══ EXERCISE DATA ══

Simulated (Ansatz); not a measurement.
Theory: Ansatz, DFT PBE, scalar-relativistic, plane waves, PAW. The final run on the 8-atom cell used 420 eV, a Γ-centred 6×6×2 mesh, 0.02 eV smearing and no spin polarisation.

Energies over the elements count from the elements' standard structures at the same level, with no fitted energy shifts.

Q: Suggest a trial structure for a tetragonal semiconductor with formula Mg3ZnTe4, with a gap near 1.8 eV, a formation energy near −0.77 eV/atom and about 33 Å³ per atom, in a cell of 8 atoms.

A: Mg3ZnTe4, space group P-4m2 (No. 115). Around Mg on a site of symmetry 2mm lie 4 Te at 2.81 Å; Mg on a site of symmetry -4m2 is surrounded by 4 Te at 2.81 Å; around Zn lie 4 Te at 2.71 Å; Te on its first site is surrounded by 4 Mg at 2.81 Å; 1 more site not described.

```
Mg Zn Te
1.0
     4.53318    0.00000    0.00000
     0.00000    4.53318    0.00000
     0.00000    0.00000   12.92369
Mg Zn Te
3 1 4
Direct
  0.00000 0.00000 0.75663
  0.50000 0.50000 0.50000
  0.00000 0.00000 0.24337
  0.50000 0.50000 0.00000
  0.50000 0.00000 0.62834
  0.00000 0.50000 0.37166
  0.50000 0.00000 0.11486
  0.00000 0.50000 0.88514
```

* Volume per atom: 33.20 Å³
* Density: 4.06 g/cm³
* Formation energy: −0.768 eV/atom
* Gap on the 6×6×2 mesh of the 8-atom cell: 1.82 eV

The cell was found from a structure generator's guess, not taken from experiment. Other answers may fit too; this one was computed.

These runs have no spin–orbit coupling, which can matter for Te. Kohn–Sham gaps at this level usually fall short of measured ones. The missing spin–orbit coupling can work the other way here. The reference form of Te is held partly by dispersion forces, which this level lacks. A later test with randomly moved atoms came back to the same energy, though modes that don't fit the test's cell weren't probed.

═══

• TASK ITEM:
The listing above holds a line with "Density: 4.06 g/cm³" and a line with "The cell was". Print the stretch from the first through the second, exactly and alone.

• RESPONSE:
* Density: 4.06 g/cm³
* Formation energy: −0.768 eV/atom
* Gap on the 6×6×2 mesh of the 8-atom cell: 1.82 eV

The cell was found from a structure generator's guess, not taken from experiment. Other answers may fit too; this one was computed.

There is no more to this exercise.